Required action —
The full listing, reproduced exactly, is what the response must contain.

··· Information shown ···

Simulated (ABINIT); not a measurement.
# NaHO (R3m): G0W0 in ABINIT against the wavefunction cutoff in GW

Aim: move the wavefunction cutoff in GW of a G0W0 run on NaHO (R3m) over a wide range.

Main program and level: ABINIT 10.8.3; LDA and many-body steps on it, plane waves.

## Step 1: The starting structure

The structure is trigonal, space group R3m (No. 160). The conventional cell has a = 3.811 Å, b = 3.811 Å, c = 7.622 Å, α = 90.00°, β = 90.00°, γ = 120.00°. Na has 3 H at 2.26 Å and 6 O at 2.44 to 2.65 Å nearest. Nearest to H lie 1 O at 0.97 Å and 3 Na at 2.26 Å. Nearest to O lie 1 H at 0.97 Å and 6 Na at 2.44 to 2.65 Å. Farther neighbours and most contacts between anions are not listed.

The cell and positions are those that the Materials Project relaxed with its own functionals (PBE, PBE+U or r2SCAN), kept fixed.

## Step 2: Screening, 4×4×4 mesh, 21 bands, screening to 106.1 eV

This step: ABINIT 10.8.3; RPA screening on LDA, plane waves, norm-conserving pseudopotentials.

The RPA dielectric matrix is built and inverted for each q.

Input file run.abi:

···

Task response —
Simulated (ABINIT); not a measurement.
# NaHO (R3m): G0W0 in ABINIT against the wavefunction cutoff in GW

Aim: move the wavefunction cutoff in GW of a G0W0 run on NaHO (R3m) over a wide range.

Main program and level: ABINIT 10.8.3; LDA and many-body steps on it, plane waves.

## Step 1: The starting structure

The structure is trigonal, space group R3m (No. 160). The conventional cell has a = 3.811 Å, b = 3.811 Å, c = 7.622 Å, α = 90.00°, β = 90.00°, γ = 120.00°. Na has 3 H at 2.26 Å and 6 O at 2.44 to 2.65 Å nearest. Nearest to H lie 1 O at 0.97 Å and 3 Na at 2.26 Å. Nearest to O lie 1 H at 0.97 Å and 6 Na at 2.44 to 2.65 Å. Farther neighbours and most contacts between anions are not listed.

The cell and positions are those that the Materials Project relaxed with its own functionals (PBE, PBE+U or r2SCAN), kept fixed.

## Step 2: Screening, 4×4×4 mesh, 21 bands, screening to 106.1 eV

This step: ABINIT 10.8.3; RPA screening on LDA, plane waves, norm-conserving pseudopotentials.

The RPA dielectric matrix is built and inverted for each q.

Input file run.abi:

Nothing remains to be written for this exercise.